════════

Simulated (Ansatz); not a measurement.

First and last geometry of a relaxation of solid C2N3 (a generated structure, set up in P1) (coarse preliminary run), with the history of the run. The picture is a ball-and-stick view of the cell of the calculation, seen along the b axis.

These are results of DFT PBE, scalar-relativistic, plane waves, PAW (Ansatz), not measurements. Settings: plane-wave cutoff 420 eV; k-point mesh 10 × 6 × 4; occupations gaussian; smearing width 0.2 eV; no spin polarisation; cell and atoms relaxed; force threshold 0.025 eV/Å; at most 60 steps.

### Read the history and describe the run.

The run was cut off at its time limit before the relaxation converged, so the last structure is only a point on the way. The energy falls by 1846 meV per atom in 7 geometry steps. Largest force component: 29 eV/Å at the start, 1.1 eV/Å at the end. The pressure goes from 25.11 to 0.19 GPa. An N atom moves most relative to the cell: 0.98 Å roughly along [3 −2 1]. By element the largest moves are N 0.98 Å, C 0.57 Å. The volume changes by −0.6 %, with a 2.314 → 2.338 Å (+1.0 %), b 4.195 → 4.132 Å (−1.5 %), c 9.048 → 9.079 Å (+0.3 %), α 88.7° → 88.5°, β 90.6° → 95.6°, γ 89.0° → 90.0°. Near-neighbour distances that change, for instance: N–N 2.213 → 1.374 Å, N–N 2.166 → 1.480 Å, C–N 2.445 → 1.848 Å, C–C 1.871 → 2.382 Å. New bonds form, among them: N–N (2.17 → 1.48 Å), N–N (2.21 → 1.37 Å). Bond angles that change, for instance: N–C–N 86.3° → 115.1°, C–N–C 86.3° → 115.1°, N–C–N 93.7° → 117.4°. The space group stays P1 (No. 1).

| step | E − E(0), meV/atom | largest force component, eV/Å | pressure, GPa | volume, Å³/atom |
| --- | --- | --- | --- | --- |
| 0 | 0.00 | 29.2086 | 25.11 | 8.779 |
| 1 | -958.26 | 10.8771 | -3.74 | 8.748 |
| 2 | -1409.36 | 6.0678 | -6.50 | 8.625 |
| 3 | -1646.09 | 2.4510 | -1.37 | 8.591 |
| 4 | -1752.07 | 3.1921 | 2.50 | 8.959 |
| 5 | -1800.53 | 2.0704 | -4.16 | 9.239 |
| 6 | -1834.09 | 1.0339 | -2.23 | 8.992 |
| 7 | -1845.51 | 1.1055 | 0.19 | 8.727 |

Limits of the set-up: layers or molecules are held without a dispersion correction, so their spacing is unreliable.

════════

- [ASSIGNMENT]:
The expected response is the material above given again line by line, from its first line to the line holding "These are results", inclusive.

- [WRITTEN REPLY]:
Simulated (Ansatz); not a measurement.

First and last geometry of a relaxation of solid C2N3 (a generated structure, set up in P1) (coarse preliminary run), with the history of the run. The picture is a ball-and-stick view of the cell of the calculation, seen along the b axis.

These are results of DFT PBE, scalar-relativistic, plane waves, PAW (Ansatz), not measurements. Settings: plane-wave cutoff 420 eV; k-point mesh 10 × 6 × 4; occupations gaussian; smearing width 0.2 eV; no spin polarisation; cell and atoms relaxed; force threshold 0.025 eV/Å; at most 60 steps.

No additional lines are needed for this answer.